'''

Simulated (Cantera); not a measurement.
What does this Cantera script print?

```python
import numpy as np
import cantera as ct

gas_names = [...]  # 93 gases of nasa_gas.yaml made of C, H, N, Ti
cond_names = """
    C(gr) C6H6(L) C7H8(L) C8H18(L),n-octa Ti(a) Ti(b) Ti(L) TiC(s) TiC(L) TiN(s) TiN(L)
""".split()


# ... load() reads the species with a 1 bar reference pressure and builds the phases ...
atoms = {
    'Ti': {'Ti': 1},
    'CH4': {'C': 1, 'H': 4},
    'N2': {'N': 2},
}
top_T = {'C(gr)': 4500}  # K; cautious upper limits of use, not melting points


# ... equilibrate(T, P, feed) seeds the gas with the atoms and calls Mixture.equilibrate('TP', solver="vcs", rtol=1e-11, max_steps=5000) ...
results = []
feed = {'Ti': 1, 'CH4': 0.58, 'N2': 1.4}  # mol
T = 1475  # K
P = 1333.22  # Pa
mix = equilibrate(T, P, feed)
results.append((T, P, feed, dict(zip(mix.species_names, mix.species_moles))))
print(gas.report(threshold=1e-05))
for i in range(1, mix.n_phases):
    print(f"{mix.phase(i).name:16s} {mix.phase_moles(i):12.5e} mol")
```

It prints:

'''

Reproduce each record above exactly, keeping every word as it stands.

**EXERCISE OUTPUT**
Simulated (Cantera); not a measurement.
What does this Cantera script print?

```python
import numpy as np
import cantera as ct

gas_names = [...]  # 93 gases of nasa_gas.yaml made of C, H, N, Ti
cond_names = """
    C(gr) C6H6(L) C7H8(L) C8H18(L),n-octa Ti(a) Ti(b) Ti(L) TiC(s) TiC(L) TiN(s) TiN(L)
""".split()


# ... load() reads the species with a 1 bar reference pressure and builds the phases ...
atoms = {
    'Ti': {'Ti': 1},
    'CH4': {'C': 1, 'H': 4},
    'N2': {'N': 2},
}
top_T = {'C(gr)': 4500}  # K; cautious upper limits of use, not melting points


# ... equilibrate(T, P, feed) seeds the gas with the atoms and calls Mixture.equilibrate('TP', solver="vcs", rtol=1e-11, max_steps=5000) ...
results = []
feed = {'Ti': 1, 'CH4': 0.58, 'N2': 1.4}  # mol
T = 1475  # K
P = 1333.22  # Pa
mix = equilibrate(T, P, feed)
results.append((T, P, feed, dict(zip(mix.species_names, mix.species_moles))))
print(gas.report(threshold=1e-05))
for i in range(1, mix.n_phases):
    print(f"{mix.phase(i).name:16s} {mix.phase_moles(i):12.5e} mol")
```

It prints:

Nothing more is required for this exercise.